[Study material]
⁂
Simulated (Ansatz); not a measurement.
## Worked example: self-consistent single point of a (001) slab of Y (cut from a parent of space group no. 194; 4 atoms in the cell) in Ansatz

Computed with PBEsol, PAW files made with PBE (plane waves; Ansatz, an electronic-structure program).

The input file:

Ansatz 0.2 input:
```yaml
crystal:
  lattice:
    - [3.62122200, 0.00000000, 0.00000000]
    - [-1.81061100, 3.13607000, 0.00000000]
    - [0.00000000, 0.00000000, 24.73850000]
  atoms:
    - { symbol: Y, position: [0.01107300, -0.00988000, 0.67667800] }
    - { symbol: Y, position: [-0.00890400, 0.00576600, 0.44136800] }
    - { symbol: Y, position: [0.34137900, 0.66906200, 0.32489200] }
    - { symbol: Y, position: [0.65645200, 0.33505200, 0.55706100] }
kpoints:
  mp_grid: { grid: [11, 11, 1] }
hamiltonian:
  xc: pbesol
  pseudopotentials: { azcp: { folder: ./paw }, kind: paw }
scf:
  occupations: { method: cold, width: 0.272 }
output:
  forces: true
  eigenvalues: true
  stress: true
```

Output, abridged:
⁂

[Action item]
Begin with the first line of the records and finish with the line containing "## Worked example: self-consistent". Reproduce those lines exactly, both ends included, and nothing else.

[Answer section]
Simulated (Ansatz); not a measurement.
## Worked example: self-consistent single point of a (001) slab of Y (cut from a parent of space group no. 194; 4 atoms in the cell) in Ansatz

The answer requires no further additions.